════

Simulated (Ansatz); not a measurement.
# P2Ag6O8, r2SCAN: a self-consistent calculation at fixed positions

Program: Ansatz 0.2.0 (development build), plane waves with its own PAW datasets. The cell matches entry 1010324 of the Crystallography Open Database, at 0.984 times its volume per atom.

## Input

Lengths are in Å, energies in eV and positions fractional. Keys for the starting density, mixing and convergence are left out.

════

EXERCISE — The records must each be output verbatim, with nothing left out.

YOUR RESPONSE —
Simulated (Ansatz); not a measurement.
# P2Ag6O8, r2SCAN: a self-consistent calculation at fixed positions

Program: Ansatz 0.2.0 (development build), plane waves with its own PAW datasets. The cell matches entry 1010324 of the Crystallography Open Database, at 0.984 times its volume per atom.

## Input

Lengths are in Å, energies in eV and positions fractional. Keys for the starting density, mixing and convergence are left out.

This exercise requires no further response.